[[ Provided material, beginning ]]

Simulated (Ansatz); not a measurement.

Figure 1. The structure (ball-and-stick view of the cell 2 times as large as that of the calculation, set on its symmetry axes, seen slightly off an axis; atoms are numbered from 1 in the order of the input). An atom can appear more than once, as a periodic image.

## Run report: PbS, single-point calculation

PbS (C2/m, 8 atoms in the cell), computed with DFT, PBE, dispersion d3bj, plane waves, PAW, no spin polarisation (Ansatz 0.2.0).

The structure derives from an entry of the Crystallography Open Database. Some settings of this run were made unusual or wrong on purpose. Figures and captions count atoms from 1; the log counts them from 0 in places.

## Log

[[ Provided material, end ]]

Action item:
Every line above needs to be repeated exactly as shown.

Exercise result:
Simulated (Ansatz); not a measurement.

Figure 1. The structure (ball-and-stick view of the cell 2 times as large as that of the calculation, set on its symmetry axes, seen slightly off an axis; atoms are numbered from 1 in the order of the input). An atom can appear more than once, as a periodic image.

## Run report: PbS, single-point calculation

PbS (C2/m, 8 atoms in the cell), computed with DFT, PBE, dispersion d3bj, plane waves, PAW, no spin polarisation (Ansatz 0.2.0).

The structure derives from an entry of the Crystallography Open Database. Some settings of this run were made unusual or wrong on purpose. Figures and captions count atoms from 1; the log counts them from 0 in places.

## Log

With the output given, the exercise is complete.